### [SUPPLIED ENTRIES]
Content starts

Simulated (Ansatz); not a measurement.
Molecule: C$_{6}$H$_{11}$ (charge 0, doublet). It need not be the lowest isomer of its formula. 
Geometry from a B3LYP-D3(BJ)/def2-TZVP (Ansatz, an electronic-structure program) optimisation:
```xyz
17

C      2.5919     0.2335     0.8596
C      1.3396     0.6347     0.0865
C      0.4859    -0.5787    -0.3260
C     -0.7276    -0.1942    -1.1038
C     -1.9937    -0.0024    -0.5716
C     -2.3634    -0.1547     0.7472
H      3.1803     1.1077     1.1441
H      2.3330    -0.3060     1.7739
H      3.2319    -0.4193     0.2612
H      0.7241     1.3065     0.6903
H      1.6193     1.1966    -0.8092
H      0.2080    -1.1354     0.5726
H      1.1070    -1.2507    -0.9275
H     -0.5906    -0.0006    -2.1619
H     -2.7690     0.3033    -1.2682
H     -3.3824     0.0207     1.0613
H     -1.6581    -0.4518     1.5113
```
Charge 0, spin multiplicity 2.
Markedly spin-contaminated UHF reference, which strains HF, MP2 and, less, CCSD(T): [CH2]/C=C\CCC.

Content ends

### [REQUIREMENT]
Can you write out the lines above, from the first one through the one containing "Charge 0, spin multiplicity 2.", exactly as they appear and nothing more?

### [ANSWER SECTION]
Simulated (Ansatz); not a measurement.
Molecule: C$_{6}$H$_{11}$ (charge 0, doublet). It need not be the lowest isomer of its formula. 
Geometry from a B3LYP-D3(BJ)/def2-TZVP (Ansatz, an electronic-structure program) optimisation:
```xyz
17

C      2.5919     0.2335     0.8596
C      1.3396     0.6347     0.0865
C      0.4859    -0.5787    -0.3260
C     -0.7276    -0.1942    -1.1038
C     -1.9937    -0.0024    -0.5716
C     -2.3634    -0.1547     0.7472
H      3.1803     1.1077     1.1441
H      2.3330    -0.3060     1.7739
H      3.2319    -0.4193     0.2612
H      0.7241     1.3065     0.6903
H      1.6193     1.1966    -0.8092
H      0.2080    -1.1354     0.5726
H      1.1070    -1.2507    -0.9275
H     -0.5906    -0.0006    -2.1619
H     -2.7690     0.3033    -1.2682
H     -3.3824     0.0207     1.0613
H     -1.6581    -0.4518     1.5113
```
Charge 0, spin multiplicity 2.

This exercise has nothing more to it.